Data excerpts below:

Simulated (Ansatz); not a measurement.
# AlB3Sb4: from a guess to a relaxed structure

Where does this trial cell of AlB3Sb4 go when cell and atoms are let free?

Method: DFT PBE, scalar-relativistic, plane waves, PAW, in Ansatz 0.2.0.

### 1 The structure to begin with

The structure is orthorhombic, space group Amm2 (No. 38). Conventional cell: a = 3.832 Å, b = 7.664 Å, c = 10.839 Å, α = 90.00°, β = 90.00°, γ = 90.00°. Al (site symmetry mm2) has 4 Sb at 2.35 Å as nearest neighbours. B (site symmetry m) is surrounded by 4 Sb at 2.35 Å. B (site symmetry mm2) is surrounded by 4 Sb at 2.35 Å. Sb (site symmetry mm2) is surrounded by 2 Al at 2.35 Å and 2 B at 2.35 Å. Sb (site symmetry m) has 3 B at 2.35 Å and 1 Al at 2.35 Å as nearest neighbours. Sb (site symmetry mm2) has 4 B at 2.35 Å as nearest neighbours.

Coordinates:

End of Data excerpts.

Exactly as written above, reproduce all of the entries.

Simulated (Ansatz); not a measurement.
# AlB3Sb4: from a guess to a relaxed structure

Where does this trial cell of AlB3Sb4 go when cell and atoms are let free?

Method: DFT PBE, scalar-relativistic, plane waves, PAW, in Ansatz 0.2.0.

### 1 The structure to begin with

The structure is orthorhombic, space group Amm2 (No. 38). Conventional cell: a = 3.832 Å, b = 7.664 Å, c = 10.839 Å, α = 90.00°, β = 90.00°, γ = 90.00°. Al (site symmetry mm2) has 4 Sb at 2.35 Å as nearest neighbours. B (site symmetry m) is surrounded by 4 Sb at 2.35 Å. B (site symmetry mm2) is surrounded by 4 Sb at 2.35 Å. Sb (site symmetry mm2) is surrounded by 2 Al at 2.35 Å and 2 B at 2.35 Å. Sb (site symmetry m) has 3 B at 2.35 Å and 1 Al at 2.35 Å as nearest neighbours. Sb (site symmetry mm2) has 4 B at 2.35 Å as nearest neighbours.

Coordinates:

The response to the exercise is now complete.